Work instruction:
Give every line below again, exactly as it appears.

*** Opening of Data under study ***

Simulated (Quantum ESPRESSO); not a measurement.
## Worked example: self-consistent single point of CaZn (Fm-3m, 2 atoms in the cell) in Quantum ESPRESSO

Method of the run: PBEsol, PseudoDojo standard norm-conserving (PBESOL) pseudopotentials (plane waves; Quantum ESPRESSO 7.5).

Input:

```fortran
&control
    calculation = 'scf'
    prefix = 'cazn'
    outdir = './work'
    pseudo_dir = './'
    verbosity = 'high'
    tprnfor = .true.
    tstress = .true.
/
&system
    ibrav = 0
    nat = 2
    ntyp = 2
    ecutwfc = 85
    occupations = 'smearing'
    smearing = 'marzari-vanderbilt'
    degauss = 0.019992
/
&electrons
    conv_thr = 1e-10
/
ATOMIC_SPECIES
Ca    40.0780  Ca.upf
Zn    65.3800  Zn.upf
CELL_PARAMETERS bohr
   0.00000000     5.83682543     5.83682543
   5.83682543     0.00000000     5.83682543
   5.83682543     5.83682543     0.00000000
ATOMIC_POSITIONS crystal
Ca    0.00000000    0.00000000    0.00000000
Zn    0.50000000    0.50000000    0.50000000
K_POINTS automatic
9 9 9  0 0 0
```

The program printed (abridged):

*** Close of Data under study ***

Answer area:
Simulated (Quantum ESPRESSO); not a measurement.
## Worked example: self-consistent single point of CaZn (Fm-3m, 2 atoms in the cell) in Quantum ESPRESSO

Method of the run: PBEsol, PseudoDojo standard norm-conserving (PBESOL) pseudopotentials (plane waves; Quantum ESPRESSO 7.5).

Input:

```fortran
&control
    calculation = 'scf'
    prefix = 'cazn'
    outdir = './work'
    pseudo_dir = './'
    verbosity = 'high'
    tprnfor = .true.
    tstress = .true.
/
&system
    ibrav = 0
    nat = 2
    ntyp = 2
    ecutwfc = 85
    occupations = 'smearing'
    smearing = 'marzari-vanderbilt'
    degauss = 0.019992
/
&electrons
    conv_thr = 1e-10
/
ATOMIC_SPECIES
Ca    40.0780  Ca.upf
Zn    65.3800  Zn.upf
CELL_PARAMETERS bohr
   0.00000000     5.83682543     5.83682543
   5.83682543     0.00000000     5.83682543
   5.83682543     5.83682543     0.00000000
ATOMIC_POSITIONS crystal
Ca    0.00000000    0.00000000    0.00000000
Zn    0.50000000    0.50000000    0.50000000
K_POINTS automatic
9 9 9  0 0 0
```

The program printed (abridged):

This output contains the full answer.